WORK INSTRUCTION
Your answer must be the full listing, reproduced word for word.

----------
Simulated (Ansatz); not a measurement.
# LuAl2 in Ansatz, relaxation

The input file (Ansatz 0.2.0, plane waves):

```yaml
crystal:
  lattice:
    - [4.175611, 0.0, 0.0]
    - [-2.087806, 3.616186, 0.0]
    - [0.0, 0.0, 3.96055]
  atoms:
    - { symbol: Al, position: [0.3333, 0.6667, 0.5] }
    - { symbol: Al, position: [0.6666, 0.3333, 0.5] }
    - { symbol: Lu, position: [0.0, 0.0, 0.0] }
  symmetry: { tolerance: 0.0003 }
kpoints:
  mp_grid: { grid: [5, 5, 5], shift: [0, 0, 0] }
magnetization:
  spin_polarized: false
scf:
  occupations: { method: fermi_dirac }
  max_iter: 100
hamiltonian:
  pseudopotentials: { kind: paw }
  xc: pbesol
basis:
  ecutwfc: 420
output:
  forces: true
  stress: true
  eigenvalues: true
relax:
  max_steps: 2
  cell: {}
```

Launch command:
----------

TASK OUTPUT
Simulated (Ansatz); not a measurement.
# LuAl2 in Ansatz, relaxation

The input file (Ansatz 0.2.0, plane waves):

```yaml
crystal:
  lattice:
    - [4.175611, 0.0, 0.0]
    - [-2.087806, 3.616186, 0.0]
    - [0.0, 0.0, 3.96055]
  atoms:
    - { symbol: Al, position: [0.3333, 0.6667, 0.5] }
    - { symbol: Al, position: [0.6666, 0.3333, 0.5] }
    - { symbol: Lu, position: [0.0, 0.0, 0.0] }
  symmetry: { tolerance: 0.0003 }
kpoints:
  mp_grid: { grid: [5, 5, 5], shift: [0, 0, 0] }
magnetization:
  spin_polarized: false
scf:
  occupations: { method: fermi_dirac }
  max_iter: 100
hamiltonian:
  pseudopotentials: { kind: paw }
  xc: pbesol
basis:
  ecutwfc: 420
output:
  forces: true
  stress: true
  eigenvalues: true
relax:
  max_steps: 2
  cell: {}
```

Launch command:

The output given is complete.